→ Work instruction
The output is the lines below from the one with "# SiHF3 (SMILES" through the one with "Bond lengths: F1–Si2", both included, printed exactly and with no other line.

→ Data listing
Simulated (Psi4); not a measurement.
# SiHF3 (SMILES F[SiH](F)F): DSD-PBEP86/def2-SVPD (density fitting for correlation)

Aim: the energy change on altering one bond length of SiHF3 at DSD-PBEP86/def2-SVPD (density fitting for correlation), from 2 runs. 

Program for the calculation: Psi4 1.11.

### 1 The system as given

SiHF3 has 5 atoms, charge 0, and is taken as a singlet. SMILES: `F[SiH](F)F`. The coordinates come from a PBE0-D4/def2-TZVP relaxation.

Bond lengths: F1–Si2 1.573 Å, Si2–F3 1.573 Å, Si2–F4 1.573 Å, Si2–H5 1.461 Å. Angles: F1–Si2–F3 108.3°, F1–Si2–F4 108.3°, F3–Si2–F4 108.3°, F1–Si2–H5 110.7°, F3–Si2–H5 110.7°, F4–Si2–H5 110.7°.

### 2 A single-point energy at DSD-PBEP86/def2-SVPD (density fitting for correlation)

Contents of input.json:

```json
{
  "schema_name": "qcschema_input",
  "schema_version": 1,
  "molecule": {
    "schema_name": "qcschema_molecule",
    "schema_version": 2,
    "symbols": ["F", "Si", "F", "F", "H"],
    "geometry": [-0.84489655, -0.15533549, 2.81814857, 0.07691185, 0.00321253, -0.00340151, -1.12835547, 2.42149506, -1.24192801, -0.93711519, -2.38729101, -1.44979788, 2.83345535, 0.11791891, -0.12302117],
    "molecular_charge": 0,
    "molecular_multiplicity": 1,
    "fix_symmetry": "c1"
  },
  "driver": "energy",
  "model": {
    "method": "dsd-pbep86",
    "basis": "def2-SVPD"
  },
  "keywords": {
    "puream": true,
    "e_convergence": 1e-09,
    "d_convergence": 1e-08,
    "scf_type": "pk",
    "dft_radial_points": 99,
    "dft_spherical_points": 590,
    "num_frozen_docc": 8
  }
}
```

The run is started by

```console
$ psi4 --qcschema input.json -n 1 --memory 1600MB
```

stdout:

→ Exercise solution
# SiHF3 (SMILES F[SiH](F)F): DSD-PBEP86/def2-SVPD (density fitting for correlation)

Aim: the energy change on altering one bond length of SiHF3 at DSD-PBEP86/def2-SVPD (density fitting for correlation), from 2 runs. 

Program for the calculation: Psi4 1.11.

### 1 The system as given

SiHF3 has 5 atoms, charge 0, and is taken as a singlet. SMILES: `F[SiH](F)F`. The coordinates come from a PBE0-D4/def2-TZVP relaxation.

Bond lengths: F1–Si2 1.573 Å, Si2–F3 1.573 Å, Si2–F4 1.573 Å, Si2–H5 1.461 Å. Angles: F1–Si2–F3 108.3°, F1–Si2–F4 108.3°, F3–Si2–F4 108.3°, F1–Si2–H5 110.7°, F3–Si2–H5 110.7°, F4–Si2–H5 110.7°.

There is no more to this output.